-- AVAILABLE DATA follows --
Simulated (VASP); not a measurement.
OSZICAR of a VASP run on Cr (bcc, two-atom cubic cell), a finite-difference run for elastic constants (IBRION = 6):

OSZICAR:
-- AVAILABLE DATA concluded --

> WORK INSTRUCTION
A complete, exact transcription of the data above is required.

> ANSWER SECTION
Simulated (VASP); not a measurement.
OSZICAR of a VASP run on Cr (bcc, two-atom cubic cell), a finite-difference run for elastic constants (IBRION = 6):

OSZICAR:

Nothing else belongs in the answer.